WORK INSTRUCTION.
Set each entry down exactly as written.

· · · ·

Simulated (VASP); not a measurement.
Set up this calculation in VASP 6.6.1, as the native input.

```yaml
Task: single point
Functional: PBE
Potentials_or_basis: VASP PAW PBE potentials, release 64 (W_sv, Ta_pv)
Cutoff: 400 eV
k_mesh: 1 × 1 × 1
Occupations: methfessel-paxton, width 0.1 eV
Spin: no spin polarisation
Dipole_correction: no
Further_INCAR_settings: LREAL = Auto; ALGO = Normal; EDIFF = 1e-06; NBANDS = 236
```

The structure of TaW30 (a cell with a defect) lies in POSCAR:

· · · ·

TASK SOLUTION.
Simulated (VASP); not a measurement.
Set up this calculation in VASP 6.6.1, as the native input.

```yaml
Task: single point
Functional: PBE
Potentials_or_basis: VASP PAW PBE potentials, release 64 (W_sv, Ta_pv)
Cutoff: 400 eV
k_mesh: 1 × 1 × 1
Occupations: methfessel-paxton, width 0.1 eV
Spin: no spin polarisation
Dipole_correction: no
Further_INCAR_settings: LREAL = Auto; ALGO = Normal; EDIFF = 1e-06; NBANDS = 236
```

The structure of TaW30 (a cell with a defect) lies in POSCAR:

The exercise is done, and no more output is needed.